Study material:
::::::::
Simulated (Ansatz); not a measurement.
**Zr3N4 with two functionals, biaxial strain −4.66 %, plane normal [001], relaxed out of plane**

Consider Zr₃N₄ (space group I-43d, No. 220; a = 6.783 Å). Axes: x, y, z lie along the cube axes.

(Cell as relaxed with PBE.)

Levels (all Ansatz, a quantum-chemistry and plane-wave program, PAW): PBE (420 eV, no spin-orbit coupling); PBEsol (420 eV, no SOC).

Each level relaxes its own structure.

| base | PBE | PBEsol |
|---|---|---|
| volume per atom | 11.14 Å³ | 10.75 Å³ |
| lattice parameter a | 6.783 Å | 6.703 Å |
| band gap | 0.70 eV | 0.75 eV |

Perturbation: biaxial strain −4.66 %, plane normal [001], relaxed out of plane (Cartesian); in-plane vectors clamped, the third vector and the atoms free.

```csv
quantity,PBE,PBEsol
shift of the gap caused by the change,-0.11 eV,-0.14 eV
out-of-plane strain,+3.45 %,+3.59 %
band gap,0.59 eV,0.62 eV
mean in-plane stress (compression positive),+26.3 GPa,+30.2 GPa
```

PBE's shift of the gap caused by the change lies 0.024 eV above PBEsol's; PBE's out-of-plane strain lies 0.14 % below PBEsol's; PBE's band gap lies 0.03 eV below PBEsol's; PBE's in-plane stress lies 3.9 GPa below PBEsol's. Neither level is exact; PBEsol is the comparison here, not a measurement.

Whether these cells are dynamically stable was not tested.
::::::::

Required action:
In the entries above, find the line with "out of plane**" and the line with "Levels (all Ansatz, a", then restate word for word both of them and every line between, with nothing more.

Solution:
**Zr3N4 with two functionals, biaxial strain −4.66 %, plane normal [001], relaxed out of plane**

Consider Zr₃N₄ (space group I-43d, No. 220; a = 6.783 Å). Axes: x, y, z lie along the cube axes.

(Cell as relaxed with PBE.)

Levels (all Ansatz, a quantum-chemistry and plane-wave program, PAW): PBE (420 eV, no spin-orbit coupling); PBEsol (420 eV, no SOC).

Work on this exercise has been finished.